PROVIDED RECORDS:
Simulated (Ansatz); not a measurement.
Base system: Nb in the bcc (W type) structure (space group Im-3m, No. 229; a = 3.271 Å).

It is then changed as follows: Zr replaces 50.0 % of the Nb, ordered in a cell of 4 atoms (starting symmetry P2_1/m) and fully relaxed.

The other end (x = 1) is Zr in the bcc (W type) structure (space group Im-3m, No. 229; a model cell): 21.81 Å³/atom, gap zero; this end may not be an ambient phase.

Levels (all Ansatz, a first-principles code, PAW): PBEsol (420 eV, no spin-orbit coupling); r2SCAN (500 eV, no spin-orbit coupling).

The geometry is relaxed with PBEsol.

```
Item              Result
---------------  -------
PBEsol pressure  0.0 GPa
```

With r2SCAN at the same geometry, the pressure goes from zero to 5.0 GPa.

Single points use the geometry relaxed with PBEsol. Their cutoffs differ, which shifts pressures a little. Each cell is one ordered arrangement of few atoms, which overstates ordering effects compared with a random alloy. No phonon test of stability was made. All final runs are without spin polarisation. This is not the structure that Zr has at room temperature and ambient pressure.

ASSIGNMENT:
Transcribe all entries exactly as they appear above.

SOLUTION:
Simulated (Ansatz); not a measurement.
Base system: Nb in the bcc (W type) structure (space group Im-3m, No. 229; a = 3.271 Å).

It is then changed as follows: Zr replaces 50.0 % of the Nb, ordered in a cell of 4 atoms (starting symmetry P2_1/m) and fully relaxed.

The other end (x = 1) is Zr in the bcc (W type) structure (space group Im-3m, No. 229; a model cell): 21.81 Å³/atom, gap zero; this end may not be an ambient phase.

Levels (all Ansatz, a first-principles code, PAW): PBEsol (420 eV, no spin-orbit coupling); r2SCAN (500 eV, no spin-orbit coupling).

The geometry is relaxed with PBEsol.

```
Item              Result
---------------  -------
PBEsol pressure  0.0 GPa
```

With r2SCAN at the same geometry, the pressure goes from zero to 5.0 GPa.

Single points use the geometry relaxed with PBEsol. Their cutoffs differ, which shifts pressures a little. Each cell is one ordered arrangement of few atoms, which overstates ordering effects compared with a random alloy. No phonon test of stability was made. All final runs are without spin polarisation. This is not the structure that Zr has at room temperature and ambient pressure.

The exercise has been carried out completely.